> **REQUIREMENT**
The expected result is the material below, reproduced exactly from its first line through the line containing "# Gd2Ge2Ti2, PBE: a".

┄┄┄┄┄┄
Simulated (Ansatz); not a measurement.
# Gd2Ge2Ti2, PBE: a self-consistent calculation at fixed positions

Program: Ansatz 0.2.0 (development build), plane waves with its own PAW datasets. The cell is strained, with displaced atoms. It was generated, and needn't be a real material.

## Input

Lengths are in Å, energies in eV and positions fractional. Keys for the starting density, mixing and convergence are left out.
┄┄┄┄┄┄

> **EXPECTED ANSWER**
Simulated (Ansatz); not a measurement.
# Gd2Ge2Ti2, PBE: a self-consistent calculation at fixed positions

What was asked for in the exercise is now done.